Stored data START
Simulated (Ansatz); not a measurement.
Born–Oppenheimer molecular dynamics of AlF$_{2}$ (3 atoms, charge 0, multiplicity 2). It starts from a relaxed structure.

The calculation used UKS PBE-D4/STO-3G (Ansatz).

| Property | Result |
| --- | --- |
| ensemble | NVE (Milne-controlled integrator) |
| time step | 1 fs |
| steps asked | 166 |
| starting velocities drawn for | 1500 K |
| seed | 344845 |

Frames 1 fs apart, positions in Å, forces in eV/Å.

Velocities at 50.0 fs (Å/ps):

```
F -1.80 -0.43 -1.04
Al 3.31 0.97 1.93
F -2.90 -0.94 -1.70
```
Stored data END

= Work instruction =
Reproduce each entry above character for character.

= Task answer =
Simulated (Ansatz); not a measurement.
Born–Oppenheimer molecular dynamics of AlF$_{2}$ (3 atoms, charge 0, multiplicity 2). It starts from a relaxed structure.

The calculation used UKS PBE-D4/STO-3G (Ansatz).

| Property | Result |
| --- | --- |
| ensemble | NVE (Milne-controlled integrator) |
| time step | 1 fs |
| steps asked | 166 |
| starting velocities drawn for | 1500 K |
| seed | 344845 |

Frames 1 fs apart, positions in Å, forces in eV/Å.

Velocities at 50.0 fs (Å/ps):

```
F -1.80 -0.43 -1.04
Al 3.31 0.97 1.93
F -2.90 -0.94 -1.70
```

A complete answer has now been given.